GIVEN RECORDS
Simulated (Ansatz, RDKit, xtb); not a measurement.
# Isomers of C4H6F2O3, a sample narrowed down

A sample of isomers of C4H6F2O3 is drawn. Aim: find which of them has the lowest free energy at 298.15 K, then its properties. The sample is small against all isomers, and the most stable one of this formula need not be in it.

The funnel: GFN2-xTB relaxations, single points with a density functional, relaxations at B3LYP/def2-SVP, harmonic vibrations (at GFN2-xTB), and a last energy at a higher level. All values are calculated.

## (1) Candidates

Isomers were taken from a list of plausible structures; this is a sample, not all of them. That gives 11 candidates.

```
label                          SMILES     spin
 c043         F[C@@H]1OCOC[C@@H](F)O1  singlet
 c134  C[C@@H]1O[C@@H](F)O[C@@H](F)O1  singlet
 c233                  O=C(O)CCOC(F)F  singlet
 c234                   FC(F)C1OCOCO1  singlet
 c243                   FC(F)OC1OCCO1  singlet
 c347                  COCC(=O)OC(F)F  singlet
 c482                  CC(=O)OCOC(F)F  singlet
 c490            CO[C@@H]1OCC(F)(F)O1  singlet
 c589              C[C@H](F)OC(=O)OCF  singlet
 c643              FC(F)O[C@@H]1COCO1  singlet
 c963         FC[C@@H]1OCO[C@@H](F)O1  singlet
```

REQUIRED ACTION
Copy out each line of the material above, word for word, from the first down to the line containing "## (1) Candidates". Add nothing.

SOLUTION
Simulated (Ansatz, RDKit, xtb); not a measurement.
# Isomers of C4H6F2O3, a sample narrowed down

A sample of isomers of C4H6F2O3 is drawn. Aim: find which of them has the lowest free energy at 298.15 K, then its properties. The sample is small against all isomers, and the most stable one of this formula need not be in it.

The funnel: GFN2-xTB relaxations, single points with a density functional, relaxations at B3LYP/def2-SVP, harmonic vibrations (at GFN2-xTB), and a last energy at a higher level. All values are calculated.

## (1) Candidates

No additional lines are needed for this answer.